==== SOURCE MATERIAL ====
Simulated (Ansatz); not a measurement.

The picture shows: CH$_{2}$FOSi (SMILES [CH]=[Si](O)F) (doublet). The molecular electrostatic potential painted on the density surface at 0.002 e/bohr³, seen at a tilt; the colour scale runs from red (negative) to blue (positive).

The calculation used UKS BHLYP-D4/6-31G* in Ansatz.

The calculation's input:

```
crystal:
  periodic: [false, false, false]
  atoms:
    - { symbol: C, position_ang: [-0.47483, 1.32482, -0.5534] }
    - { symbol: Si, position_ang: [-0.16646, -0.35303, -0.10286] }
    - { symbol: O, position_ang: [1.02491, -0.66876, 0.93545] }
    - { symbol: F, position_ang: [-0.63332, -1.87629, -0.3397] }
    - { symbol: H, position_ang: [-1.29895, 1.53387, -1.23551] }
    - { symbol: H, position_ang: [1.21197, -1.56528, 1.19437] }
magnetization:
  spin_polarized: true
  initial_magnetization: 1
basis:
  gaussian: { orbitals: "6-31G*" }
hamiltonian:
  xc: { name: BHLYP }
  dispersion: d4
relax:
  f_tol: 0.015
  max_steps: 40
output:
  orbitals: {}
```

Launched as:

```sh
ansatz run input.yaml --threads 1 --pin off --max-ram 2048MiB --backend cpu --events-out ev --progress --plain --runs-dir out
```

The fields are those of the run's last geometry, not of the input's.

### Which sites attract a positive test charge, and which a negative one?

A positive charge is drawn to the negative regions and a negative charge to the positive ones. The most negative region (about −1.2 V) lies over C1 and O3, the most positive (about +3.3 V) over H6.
====

- ACTION ITEM
Within the listing above, give again exactly every line from the line with "to blue (positive)." through the line with "### Which sites", both included, and no other line.

- TASK RESULT
The picture shows: CH$_{2}$FOSi (SMILES [CH]=[Si](O)F) (doublet). The molecular electrostatic potential painted on the density surface at 0.002 e/bohr³, seen at a tilt; the colour scale runs from red (negative) to blue (positive).

The calculation used UKS BHLYP-D4/6-31G* in Ansatz.

The calculation's input:

```
crystal:
  periodic: [false, false, false]
  atoms:
    - { symbol: C, position_ang: [-0.47483, 1.32482, -0.5534] }
    - { symbol: Si, position_ang: [-0.16646, -0.35303, -0.10286] }
    - { symbol: O, position_ang: [1.02491, -0.66876, 0.93545] }
    - { symbol: F, position_ang: [-0.63332, -1.87629, -0.3397] }
    - { symbol: H, position_ang: [-1.29895, 1.53387, -1.23551] }
    - { symbol: H, position_ang: [1.21197, -1.56528, 1.19437] }
magnetization:
  spin_polarized: true
  initial_magnetization: 1
basis:
  gaussian: { orbitals: "6-31G*" }
hamiltonian:
  xc: { name: BHLYP }
  dispersion: d4
relax:
  f_tol: 0.015
  max_steps: 40
output:
  orbitals: {}
```

Launched as:

```sh
ansatz run input.yaml --threads 1 --pin off --max-ram 2048MiB --backend cpu --events-out ev --progress --plain --runs-dir out
```

The fields are those of the run's last geometry, not of the input's.

### Which sites attract a positive test charge, and which a negative one?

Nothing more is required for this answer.